**DATA EXTRACT**.
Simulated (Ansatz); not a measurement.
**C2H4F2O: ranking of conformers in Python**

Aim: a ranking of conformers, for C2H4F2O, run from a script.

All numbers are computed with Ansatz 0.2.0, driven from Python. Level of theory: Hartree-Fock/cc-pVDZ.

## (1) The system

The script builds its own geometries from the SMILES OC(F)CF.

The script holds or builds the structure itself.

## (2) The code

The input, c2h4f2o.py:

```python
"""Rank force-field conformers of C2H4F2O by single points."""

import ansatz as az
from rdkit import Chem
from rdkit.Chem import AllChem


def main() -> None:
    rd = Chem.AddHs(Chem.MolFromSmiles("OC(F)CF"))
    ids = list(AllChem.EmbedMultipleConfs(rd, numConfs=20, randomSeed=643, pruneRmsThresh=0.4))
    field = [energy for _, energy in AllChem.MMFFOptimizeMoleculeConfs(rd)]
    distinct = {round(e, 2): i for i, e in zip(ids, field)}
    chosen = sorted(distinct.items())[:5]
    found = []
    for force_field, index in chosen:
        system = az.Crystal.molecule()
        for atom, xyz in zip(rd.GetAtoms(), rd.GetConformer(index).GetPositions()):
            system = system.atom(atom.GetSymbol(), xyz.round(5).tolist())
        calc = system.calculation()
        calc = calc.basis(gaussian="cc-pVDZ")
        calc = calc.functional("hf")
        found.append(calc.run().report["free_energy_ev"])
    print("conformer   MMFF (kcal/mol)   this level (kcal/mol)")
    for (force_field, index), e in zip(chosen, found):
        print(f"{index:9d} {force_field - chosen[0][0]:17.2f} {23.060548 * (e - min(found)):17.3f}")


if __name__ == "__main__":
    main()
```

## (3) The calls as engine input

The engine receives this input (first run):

**WORK ORDER**. The stopping point is the line containing "## (1) The system". Reproduce exactly every line of the material from the first through that one.

**PROBLEM SOLUTION**.
Simulated (Ansatz); not a measurement.
**C2H4F2O: ranking of conformers in Python**

Aim: a ranking of conformers, for C2H4F2O, run from a script.

All numbers are computed with Ansatz 0.2.0, driven from Python. Level of theory: Hartree-Fock/cc-pVDZ.

## (1) The system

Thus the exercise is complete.